▶ _WORK REQUEST_: A word-for-word retyping of the listing is the goal.

▶ _EXTRACTED ENTRIES_:
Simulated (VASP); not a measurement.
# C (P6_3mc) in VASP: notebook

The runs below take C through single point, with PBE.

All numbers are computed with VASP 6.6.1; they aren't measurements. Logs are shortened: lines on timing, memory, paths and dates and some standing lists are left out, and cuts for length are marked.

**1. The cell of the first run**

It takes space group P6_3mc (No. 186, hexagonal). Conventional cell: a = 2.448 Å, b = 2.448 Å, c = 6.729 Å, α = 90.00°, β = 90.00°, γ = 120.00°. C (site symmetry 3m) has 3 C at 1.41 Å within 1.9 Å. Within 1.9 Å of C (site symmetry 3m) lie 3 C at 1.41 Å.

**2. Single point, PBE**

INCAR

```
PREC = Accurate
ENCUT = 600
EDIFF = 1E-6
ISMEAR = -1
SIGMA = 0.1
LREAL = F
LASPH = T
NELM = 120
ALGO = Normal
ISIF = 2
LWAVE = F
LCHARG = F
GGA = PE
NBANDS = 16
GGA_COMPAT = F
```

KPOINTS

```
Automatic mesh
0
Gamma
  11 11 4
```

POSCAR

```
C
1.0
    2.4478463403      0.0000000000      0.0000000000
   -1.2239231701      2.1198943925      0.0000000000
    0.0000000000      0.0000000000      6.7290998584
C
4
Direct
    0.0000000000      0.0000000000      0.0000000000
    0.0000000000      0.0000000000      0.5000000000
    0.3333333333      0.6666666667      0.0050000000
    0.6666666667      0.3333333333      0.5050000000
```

▶ _ANSWER AREA_:
Simulated (VASP); not a measurement.
# C (P6_3mc) in VASP: notebook

The runs below take C through single point, with PBE.

All numbers are computed with VASP 6.6.1; they aren't measurements. Logs are shortened: lines on timing, memory, paths and dates and some standing lists are left out, and cuts for length are marked.

**1. The cell of the first run**

It takes space group P6_3mc (No. 186, hexagonal). Conventional cell: a = 2.448 Å, b = 2.448 Å, c = 6.729 Å, α = 90.00°, β = 90.00°, γ = 120.00°. C (site symmetry 3m) has 3 C at 1.41 Å within 1.9 Å. Within 1.9 Å of C (site symmetry 3m) lie 3 C at 1.41 Å.

**2. Single point, PBE**

INCAR

```
PREC = Accurate
ENCUT = 600
EDIFF = 1E-6
ISMEAR = -1
SIGMA = 0.1
LREAL = F
LASPH = T
NELM = 120
ALGO = Normal
ISIF = 2
LWAVE = F
LCHARG = F
GGA = PE
NBANDS = 16
GGA_COMPAT = F
```

KPOINTS

```
Automatic mesh
0
Gamma
  11 11 4
```

POSCAR

```
C
1.0
    2.4478463403      0.0000000000      0.0000000000
   -1.2239231701      2.1198943925      0.0000000000
    0.0000000000      0.0000000000      6.7290998584
C
4
Direct
    0.0000000000      0.0000000000      0.0000000000
    0.0000000000      0.0000000000      0.5000000000
    0.3333333333      0.6666666667      0.0050000000
    0.6666666667      0.3333333333      0.5050000000
```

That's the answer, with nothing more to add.